*Work task*:
Lift out, unaltered, the lines of the material below between the line holding "- Under pressure." and the line holding "All values are", counting both.

*Records supplied*:
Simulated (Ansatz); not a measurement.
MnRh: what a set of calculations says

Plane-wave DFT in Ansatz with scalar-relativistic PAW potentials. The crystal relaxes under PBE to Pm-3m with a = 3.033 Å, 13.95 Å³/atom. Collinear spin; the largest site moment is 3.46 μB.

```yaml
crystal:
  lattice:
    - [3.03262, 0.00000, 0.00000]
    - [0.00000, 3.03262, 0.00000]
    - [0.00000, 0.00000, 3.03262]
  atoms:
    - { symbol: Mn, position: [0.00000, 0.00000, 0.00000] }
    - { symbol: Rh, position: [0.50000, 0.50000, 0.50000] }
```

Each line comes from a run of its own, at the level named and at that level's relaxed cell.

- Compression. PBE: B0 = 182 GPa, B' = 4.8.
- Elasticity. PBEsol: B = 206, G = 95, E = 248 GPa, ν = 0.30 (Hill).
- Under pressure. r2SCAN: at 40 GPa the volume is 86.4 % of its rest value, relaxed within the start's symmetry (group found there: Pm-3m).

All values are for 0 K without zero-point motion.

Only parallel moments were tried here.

*Solution*:
- Under pressure. r2SCAN: at 40 GPa the volume is 86.4 % of its rest value, relaxed within the start's symmetry (group found there: Pm-3m).

All values are for 0 K without zero-point motion.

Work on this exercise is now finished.